:: DATASET ENTRIES ::
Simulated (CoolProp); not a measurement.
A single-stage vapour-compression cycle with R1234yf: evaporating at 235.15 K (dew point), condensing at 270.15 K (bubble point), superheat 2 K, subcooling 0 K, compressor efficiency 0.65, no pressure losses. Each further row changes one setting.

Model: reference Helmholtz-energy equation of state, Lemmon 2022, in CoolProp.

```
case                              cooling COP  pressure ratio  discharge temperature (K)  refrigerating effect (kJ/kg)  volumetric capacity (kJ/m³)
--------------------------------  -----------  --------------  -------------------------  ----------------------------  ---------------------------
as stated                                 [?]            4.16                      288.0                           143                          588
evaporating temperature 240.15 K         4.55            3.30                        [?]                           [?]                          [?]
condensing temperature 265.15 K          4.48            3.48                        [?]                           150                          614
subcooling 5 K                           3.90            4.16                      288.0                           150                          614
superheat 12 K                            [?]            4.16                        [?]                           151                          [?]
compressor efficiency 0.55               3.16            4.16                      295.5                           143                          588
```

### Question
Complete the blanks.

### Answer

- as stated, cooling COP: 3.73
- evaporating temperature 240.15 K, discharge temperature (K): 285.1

:: REQUIREMENT ::
Starting with the first line of the records above, give back each line exactly until the line with "Model: reference Helmholtz-energy" has been given as well.

:: TASK OUTPUT ::
Simulated (CoolProp); not a measurement.
A single-stage vapour-compression cycle with R1234yf: evaporating at 235.15 K (dew point), condensing at 270.15 K (bubble point), superheat 2 K, subcooling 0 K, compressor efficiency 0.65, no pressure losses. Each further row changes one setting.

Model: reference Helmholtz-energy equation of state, Lemmon 2022, in CoolProp.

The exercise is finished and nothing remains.